Every record must appear in your reply exactly as written.

——

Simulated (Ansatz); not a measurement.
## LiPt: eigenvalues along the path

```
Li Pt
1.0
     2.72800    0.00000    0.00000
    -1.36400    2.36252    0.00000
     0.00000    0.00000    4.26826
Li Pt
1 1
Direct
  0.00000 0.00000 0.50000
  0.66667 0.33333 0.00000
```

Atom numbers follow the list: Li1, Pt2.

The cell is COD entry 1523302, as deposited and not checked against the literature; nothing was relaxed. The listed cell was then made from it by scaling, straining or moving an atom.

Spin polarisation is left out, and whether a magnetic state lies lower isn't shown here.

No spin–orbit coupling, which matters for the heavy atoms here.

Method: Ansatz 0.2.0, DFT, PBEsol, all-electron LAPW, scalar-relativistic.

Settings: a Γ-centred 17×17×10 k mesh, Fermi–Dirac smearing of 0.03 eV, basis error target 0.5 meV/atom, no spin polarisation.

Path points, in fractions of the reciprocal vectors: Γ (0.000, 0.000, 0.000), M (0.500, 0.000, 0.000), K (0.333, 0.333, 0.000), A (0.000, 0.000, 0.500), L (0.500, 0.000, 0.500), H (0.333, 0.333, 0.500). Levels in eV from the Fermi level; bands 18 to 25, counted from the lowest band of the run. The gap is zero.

——

**Task answer**:
Simulated (Ansatz); not a measurement.
## LiPt: eigenvalues along the path

```
Li Pt
1.0
     2.72800    0.00000    0.00000
    -1.36400    2.36252    0.00000
     0.00000    0.00000    4.26826
Li Pt
1 1
Direct
  0.00000 0.00000 0.50000
  0.66667 0.33333 0.00000
```

Atom numbers follow the list: Li1, Pt2.

The cell is COD entry 1523302, as deposited and not checked against the literature; nothing was relaxed. The listed cell was then made from it by scaling, straining or moving an atom.

Spin polarisation is left out, and whether a magnetic state lies lower isn't shown here.

No spin–orbit coupling, which matters for the heavy atoms here.

Method: Ansatz 0.2.0, DFT, PBEsol, all-electron LAPW, scalar-relativistic.

Settings: a Γ-centred 17×17×10 k mesh, Fermi–Dirac smearing of 0.03 eV, basis error target 0.5 meV/atom, no spin polarisation.

Path points, in fractions of the reciprocal vectors: Γ (0.000, 0.000, 0.000), M (0.500, 0.000, 0.000), K (0.333, 0.333, 0.000), A (0.000, 0.000, 0.500), L (0.500, 0.000, 0.500), H (0.333, 0.333, 0.500). Levels in eV from the Fermi level; bands 18 to 25, counted from the lowest band of the run. The gap is zero.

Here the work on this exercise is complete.